**Exercise**
Reproduce each line below with no alterations.

======

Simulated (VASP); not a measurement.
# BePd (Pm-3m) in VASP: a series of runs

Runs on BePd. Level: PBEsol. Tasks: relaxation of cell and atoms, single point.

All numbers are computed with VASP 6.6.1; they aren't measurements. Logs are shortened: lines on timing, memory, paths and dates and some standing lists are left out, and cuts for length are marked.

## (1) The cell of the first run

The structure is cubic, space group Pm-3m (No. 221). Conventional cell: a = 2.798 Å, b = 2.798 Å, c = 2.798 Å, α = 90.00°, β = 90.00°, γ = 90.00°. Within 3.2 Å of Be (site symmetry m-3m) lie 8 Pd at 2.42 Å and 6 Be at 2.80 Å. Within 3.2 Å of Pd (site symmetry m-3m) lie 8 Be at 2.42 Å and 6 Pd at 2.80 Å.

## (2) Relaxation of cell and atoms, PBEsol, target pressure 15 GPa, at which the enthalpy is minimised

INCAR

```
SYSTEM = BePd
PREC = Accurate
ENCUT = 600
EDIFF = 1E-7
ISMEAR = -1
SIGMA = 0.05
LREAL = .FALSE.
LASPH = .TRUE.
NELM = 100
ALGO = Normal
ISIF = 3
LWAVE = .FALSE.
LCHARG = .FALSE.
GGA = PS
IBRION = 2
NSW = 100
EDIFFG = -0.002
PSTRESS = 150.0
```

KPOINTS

======

**Exercise solution**
Simulated (VASP); not a measurement.
# BePd (Pm-3m) in VASP: a series of runs

Runs on BePd. Level: PBEsol. Tasks: relaxation of cell and atoms, single point.

All numbers are computed with VASP 6.6.1; they aren't measurements. Logs are shortened: lines on timing, memory, paths and dates and some standing lists are left out, and cuts for length are marked.

## (1) The cell of the first run

The structure is cubic, space group Pm-3m (No. 221). Conventional cell: a = 2.798 Å, b = 2.798 Å, c = 2.798 Å, α = 90.00°, β = 90.00°, γ = 90.00°. Within 3.2 Å of Be (site symmetry m-3m) lie 8 Pd at 2.42 Å and 6 Be at 2.80 Å. Within 3.2 Å of Pd (site symmetry m-3m) lie 8 Be at 2.42 Å and 6 Pd at 2.80 Å.

## (2) Relaxation of cell and atoms, PBEsol, target pressure 15 GPa, at which the enthalpy is minimised

INCAR

```
SYSTEM = BePd
PREC = Accurate
ENCUT = 600
EDIFF = 1E-7
ISMEAR = -1
SIGMA = 0.05
LREAL = .FALSE.
LASPH = .TRUE.
NELM = 100
ALGO = Normal
ISIF = 3
LWAVE = .FALSE.
LCHARG = .FALSE.
GGA = PS
IBRION = 2
NSW = 100
EDIFFG = -0.002
PSTRESS = 150.0
```

KPOINTS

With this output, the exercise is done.